▶ **Work task**
With nothing added or left out, output the listing that follows.

▶ **Provided material**
((

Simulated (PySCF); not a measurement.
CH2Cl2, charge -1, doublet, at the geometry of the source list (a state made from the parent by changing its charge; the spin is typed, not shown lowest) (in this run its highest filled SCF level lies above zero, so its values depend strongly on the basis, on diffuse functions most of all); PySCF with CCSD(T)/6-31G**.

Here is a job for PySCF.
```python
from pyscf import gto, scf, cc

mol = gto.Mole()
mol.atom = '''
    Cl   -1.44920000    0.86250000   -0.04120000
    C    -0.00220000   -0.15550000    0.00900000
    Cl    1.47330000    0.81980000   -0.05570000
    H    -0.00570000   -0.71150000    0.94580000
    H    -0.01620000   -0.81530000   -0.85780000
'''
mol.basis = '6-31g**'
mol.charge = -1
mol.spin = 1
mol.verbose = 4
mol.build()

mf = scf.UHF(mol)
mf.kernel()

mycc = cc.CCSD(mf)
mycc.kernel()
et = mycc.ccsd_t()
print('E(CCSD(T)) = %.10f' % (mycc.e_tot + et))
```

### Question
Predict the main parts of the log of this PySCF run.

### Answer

))

▶ **Answer area**
Simulated (PySCF); not a measurement.
CH2Cl2, charge -1, doublet, at the geometry of the source list (a state made from the parent by changing its charge; the spin is typed, not shown lowest) (in this run its highest filled SCF level lies above zero, so its values depend strongly on the basis, on diffuse functions most of all); PySCF with CCSD(T)/6-31G**.

Here is a job for PySCF.
```python
from pyscf import gto, scf, cc

mol = gto.Mole()
mol.atom = '''
    Cl   -1.44920000    0.86250000   -0.04120000
    C    -0.00220000   -0.15550000    0.00900000
    Cl    1.47330000    0.81980000   -0.05570000
    H    -0.00570000   -0.71150000    0.94580000
    H    -0.01620000   -0.81530000   -0.85780000
'''
mol.basis = '6-31g**'
mol.charge = -1
mol.spin = 1
mol.verbose = 4
mol.build()

mf = scf.UHF(mol)
mf.kernel()

mycc = cc.CCSD(mf)
mycc.kernel()
et = mycc.ccsd_t()
print('E(CCSD(T)) = %.10f' % (mycc.e_tot + et))
```

### Question
Predict the main parts of the log of this PySCF run.

### Answer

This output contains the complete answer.